◆ Assignment
Each line of the material must appear again in the answer, exactly.

##### Information provided #####

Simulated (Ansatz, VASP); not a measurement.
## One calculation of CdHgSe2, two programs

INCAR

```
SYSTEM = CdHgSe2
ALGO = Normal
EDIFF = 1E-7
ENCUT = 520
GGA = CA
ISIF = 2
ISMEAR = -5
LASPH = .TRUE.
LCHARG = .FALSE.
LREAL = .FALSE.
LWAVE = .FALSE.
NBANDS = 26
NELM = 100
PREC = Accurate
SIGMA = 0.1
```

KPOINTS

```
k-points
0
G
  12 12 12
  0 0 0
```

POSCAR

#####

◆ Written answer
Simulated (Ansatz, VASP); not a measurement.
## One calculation of CdHgSe2, two programs

INCAR

```
SYSTEM = CdHgSe2
ALGO = Normal
EDIFF = 1E-7
ENCUT = 520
GGA = CA
ISIF = 2
ISMEAR = -5
LASPH = .TRUE.
LCHARG = .FALSE.
LREAL = .FALSE.
LWAVE = .FALSE.
NBANDS = 26
NELM = 100
PREC = Accurate
SIGMA = 0.1
```

KPOINTS

```
k-points
0
G
  12 12 12
  0 0 0
```

POSCAR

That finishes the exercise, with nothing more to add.